REQUIREMENT: Every entry must be reproduced word for word.

(Beginning of EXTRACTED RECORDS)
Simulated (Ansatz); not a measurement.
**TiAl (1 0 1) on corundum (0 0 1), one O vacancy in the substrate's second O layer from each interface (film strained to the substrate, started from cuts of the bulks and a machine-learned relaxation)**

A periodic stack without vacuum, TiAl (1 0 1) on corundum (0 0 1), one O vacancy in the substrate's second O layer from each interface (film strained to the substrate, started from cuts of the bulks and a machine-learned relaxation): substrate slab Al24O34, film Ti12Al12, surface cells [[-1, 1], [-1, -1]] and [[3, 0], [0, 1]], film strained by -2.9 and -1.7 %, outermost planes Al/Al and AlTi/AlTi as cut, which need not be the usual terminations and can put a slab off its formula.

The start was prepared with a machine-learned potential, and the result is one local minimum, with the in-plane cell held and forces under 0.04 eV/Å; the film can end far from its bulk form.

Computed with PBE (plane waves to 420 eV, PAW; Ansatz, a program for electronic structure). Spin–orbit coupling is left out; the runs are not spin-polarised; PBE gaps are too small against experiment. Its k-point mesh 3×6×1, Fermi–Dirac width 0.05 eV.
(End of EXTRACTED RECORDS)

RESULT:
Simulated (Ansatz); not a measurement.
**TiAl (1 0 1) on corundum (0 0 1), one O vacancy in the substrate's second O layer from each interface (film strained to the substrate, started from cuts of the bulks and a machine-learned relaxation)**

A periodic stack without vacuum, TiAl (1 0 1) on corundum (0 0 1), one O vacancy in the substrate's second O layer from each interface (film strained to the substrate, started from cuts of the bulks and a machine-learned relaxation): substrate slab Al24O34, film Ti12Al12, surface cells [[-1, 1], [-1, -1]] and [[3, 0], [0, 1]], film strained by -2.9 and -1.7 %, outermost planes Al/Al and AlTi/AlTi as cut, which need not be the usual terminations and can put a slab off its formula.

The start was prepared with a machine-learned potential, and the result is one local minimum, with the in-plane cell held and forces under 0.04 eV/Å; the film can end far from its bulk form.

Computed with PBE (plane waves to 420 eV, PAW; Ansatz, a program for electronic structure). Spin–orbit coupling is left out; the runs are not spin-polarised; PBE gaps are too small against experiment. Its k-point mesh 3×6×1, Fermi–Dirac width 0.05 eV.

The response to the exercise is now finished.